Dataset extract =
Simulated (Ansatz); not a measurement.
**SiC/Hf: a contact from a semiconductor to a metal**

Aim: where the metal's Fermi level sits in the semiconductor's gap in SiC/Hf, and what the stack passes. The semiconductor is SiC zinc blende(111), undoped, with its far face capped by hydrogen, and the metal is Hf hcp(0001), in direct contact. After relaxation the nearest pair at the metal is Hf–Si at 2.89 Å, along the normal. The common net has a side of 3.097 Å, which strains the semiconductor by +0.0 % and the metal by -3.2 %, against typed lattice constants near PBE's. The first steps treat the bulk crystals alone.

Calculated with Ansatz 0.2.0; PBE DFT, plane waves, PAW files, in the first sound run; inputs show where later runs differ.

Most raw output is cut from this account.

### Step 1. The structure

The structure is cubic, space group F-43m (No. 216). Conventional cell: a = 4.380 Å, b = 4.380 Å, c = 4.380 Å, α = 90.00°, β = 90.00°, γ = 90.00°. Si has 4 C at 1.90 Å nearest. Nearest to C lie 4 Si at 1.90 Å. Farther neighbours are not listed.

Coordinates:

Action item = Restate all of the lines in the material exactly as they are.

Written answer =
Simulated (Ansatz); not a measurement.
**SiC/Hf: a contact from a semiconductor to a metal**

Aim: where the metal's Fermi level sits in the semiconductor's gap in SiC/Hf, and what the stack passes. The semiconductor is SiC zinc blende(111), undoped, with its far face capped by hydrogen, and the metal is Hf hcp(0001), in direct contact. After relaxation the nearest pair at the metal is Hf–Si at 2.89 Å, along the normal. The common net has a side of 3.097 Å, which strains the semiconductor by +0.0 % and the metal by -3.2 %, against typed lattice constants near PBE's. The first steps treat the bulk crystals alone.

Calculated with Ansatz 0.2.0; PBE DFT, plane waves, PAW files, in the first sound run; inputs show where later runs differ.

Most raw output is cut from this account.

### Step 1. The structure

The structure is cubic, space group F-43m (No. 216). Conventional cell: a = 4.380 Å, b = 4.380 Å, c = 4.380 Å, α = 90.00°, β = 90.00°, γ = 90.00°. Si has 4 C at 1.90 Å nearest. Nearest to C lie 4 Si at 1.90 Å. Farther neighbours are not listed.

Coordinates:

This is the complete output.